** Opening Information provided block **

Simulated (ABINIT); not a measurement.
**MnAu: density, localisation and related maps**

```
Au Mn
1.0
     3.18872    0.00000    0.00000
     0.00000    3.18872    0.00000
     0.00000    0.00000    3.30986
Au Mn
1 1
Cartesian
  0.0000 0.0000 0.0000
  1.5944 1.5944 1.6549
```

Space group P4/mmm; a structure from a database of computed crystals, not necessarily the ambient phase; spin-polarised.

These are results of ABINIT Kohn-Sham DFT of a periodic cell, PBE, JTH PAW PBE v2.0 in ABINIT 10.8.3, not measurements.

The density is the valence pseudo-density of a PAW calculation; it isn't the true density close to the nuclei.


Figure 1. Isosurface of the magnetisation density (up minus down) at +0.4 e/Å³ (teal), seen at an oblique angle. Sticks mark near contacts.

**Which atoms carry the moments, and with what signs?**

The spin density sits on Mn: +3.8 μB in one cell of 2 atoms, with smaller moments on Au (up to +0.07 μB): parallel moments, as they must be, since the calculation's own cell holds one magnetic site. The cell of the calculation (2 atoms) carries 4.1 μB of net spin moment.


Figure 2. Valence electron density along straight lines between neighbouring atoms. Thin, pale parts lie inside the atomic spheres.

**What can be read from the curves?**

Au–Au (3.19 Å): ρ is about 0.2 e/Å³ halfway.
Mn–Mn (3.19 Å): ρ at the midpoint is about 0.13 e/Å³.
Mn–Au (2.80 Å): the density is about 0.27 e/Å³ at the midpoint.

** Closing Information provided block **

What are the exact lines from the beginning of the material through the line containing "Mn–Mn (3.19 Å): ρ"? Write out those lines alone.

[Your response]:
Simulated (ABINIT); not a measurement.
**MnAu: density, localisation and related maps**

```
Au Mn
1.0
     3.18872    0.00000    0.00000
     0.00000    3.18872    0.00000
     0.00000    0.00000    3.30986
Au Mn
1 1
Cartesian
  0.0000 0.0000 0.0000
  1.5944 1.5944 1.6549
```

Space group P4/mmm; a structure from a database of computed crystals, not necessarily the ambient phase; spin-polarised.

These are results of ABINIT Kohn-Sham DFT of a periodic cell, PBE, JTH PAW PBE v2.0 in ABINIT 10.8.3, not measurements.

The density is the valence pseudo-density of a PAW calculation; it isn't the true density close to the nuclei.


Figure 1. Isosurface of the magnetisation density (up minus down) at +0.4 e/Å³ (teal), seen at an oblique angle. Sticks mark near contacts.

**Which atoms carry the moments, and with what signs?**

The spin density sits on Mn: +3.8 μB in one cell of 2 atoms, with smaller moments on Au (up to +0.07 μB): parallel moments, as they must be, since the calculation's own cell holds one magnetic site. The cell of the calculation (2 atoms) carries 4.1 μB of net spin moment.


Figure 2. Valence electron density along straight lines between neighbouring atoms. Thin, pale parts lie inside the atomic spheres.

**What can be read from the curves?**

Au–Au (3.19 Å): ρ is about 0.2 e/Å³ halfway.
Mn–Mn (3.19 Å): ρ at the midpoint is about 0.13 e/Å³.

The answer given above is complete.